-----
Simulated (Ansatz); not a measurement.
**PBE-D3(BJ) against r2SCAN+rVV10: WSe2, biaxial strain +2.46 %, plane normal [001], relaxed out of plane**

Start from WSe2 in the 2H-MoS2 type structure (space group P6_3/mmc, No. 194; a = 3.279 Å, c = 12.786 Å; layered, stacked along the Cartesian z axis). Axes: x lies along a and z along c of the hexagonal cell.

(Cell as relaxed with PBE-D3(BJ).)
-----

• [Required action]:
Every record must be written out again without any change.

• [Response area]:
Simulated (Ansatz); not a measurement.
**PBE-D3(BJ) against r2SCAN+rVV10: WSe2, biaxial strain +2.46 %, plane normal [001], relaxed out of plane**

Start from WSe2 in the 2H-MoS2 type structure (space group P6_3/mmc, No. 194; a = 3.279 Å, c = 12.786 Å; layered, stacked along the Cartesian z axis). Axes: x lies along a and z along c of the hexagonal cell.

(Cell as relaxed with PBE-D3(BJ).)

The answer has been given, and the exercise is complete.